* Excerpted data
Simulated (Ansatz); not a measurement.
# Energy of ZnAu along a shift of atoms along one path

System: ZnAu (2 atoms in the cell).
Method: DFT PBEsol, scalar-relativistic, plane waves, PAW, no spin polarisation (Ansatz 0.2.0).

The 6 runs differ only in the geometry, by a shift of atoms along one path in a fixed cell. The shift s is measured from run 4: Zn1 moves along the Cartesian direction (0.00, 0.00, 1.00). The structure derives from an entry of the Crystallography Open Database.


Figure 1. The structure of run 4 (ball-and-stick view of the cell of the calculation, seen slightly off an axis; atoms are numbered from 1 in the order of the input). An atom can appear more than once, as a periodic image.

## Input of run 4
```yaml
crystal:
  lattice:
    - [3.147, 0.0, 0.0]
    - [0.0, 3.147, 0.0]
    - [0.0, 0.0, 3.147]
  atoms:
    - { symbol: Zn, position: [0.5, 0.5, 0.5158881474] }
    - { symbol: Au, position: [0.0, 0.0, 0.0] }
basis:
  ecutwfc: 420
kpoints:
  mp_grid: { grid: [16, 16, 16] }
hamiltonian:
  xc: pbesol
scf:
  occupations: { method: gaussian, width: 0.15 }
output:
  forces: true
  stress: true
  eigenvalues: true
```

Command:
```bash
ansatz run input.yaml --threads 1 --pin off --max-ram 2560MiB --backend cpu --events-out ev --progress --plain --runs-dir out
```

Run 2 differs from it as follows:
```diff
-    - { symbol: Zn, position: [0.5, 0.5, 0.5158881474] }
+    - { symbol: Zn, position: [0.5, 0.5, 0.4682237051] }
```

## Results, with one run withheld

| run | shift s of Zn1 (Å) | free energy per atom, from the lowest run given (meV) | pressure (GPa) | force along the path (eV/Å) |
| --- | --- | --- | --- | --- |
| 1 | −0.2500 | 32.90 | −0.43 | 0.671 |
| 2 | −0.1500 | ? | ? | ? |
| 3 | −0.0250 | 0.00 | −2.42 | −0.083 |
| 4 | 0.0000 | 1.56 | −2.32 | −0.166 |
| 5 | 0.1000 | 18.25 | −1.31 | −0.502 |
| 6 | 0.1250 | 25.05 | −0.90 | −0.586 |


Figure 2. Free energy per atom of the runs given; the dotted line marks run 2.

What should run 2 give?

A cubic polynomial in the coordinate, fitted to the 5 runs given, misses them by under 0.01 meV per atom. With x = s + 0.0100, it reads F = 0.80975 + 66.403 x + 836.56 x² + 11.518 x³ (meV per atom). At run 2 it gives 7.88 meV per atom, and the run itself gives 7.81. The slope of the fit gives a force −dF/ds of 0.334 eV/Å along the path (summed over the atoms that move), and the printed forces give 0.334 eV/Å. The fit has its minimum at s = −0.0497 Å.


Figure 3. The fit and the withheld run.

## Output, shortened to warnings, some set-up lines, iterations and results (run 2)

* Work item
Of all the entries above, retype exactly the lines from the line with "1.56 | −2.32 | −0.166 |" to the line with "Figure 3. The fit and the withheld run.", both included, and no others.

* Reply
| 4 | 0.0000 | 1.56 | −2.32 | −0.166 |
| 5 | 0.1000 | 18.25 | −1.31 | −0.502 |
| 6 | 0.1250 | 25.05 | −0.90 | −0.586 |


Figure 2. Free energy per atom of the runs given; the dotted line marks run 2.

What should run 2 give?

A cubic polynomial in the coordinate, fitted to the 5 runs given, misses them by under 0.01 meV per atom. With x = s + 0.0100, it reads F = 0.80975 + 66.403 x + 836.56 x² + 11.518 x³ (meV per atom). At run 2 it gives 7.88 meV per atom, and the run itself gives 7.81. The slope of the fit gives a force −dF/ds of 0.334 eV/Å along the path (summed over the atoms that move), and the printed forces give 0.334 eV/Å. The fit has its minimum at s = −0.0497 Å.


Figure 3. The fit and the withheld run.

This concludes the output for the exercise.